The data:
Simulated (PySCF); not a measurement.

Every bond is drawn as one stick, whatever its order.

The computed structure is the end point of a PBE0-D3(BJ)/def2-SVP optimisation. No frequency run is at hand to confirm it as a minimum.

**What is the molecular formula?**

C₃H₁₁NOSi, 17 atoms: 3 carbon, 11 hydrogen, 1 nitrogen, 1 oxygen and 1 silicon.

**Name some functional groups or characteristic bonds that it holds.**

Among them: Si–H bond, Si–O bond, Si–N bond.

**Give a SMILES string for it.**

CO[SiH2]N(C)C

Work task:
Of the lines above, extract only those from the line with "that it holds.**" to the line with "string for it.**", both included, exactly as written.

Expected answer:
**Name some functional groups or characteristic bonds that it holds.**

Among them: Si–H bond, Si–O bond, Si–N bond.

**Give a SMILES string for it.**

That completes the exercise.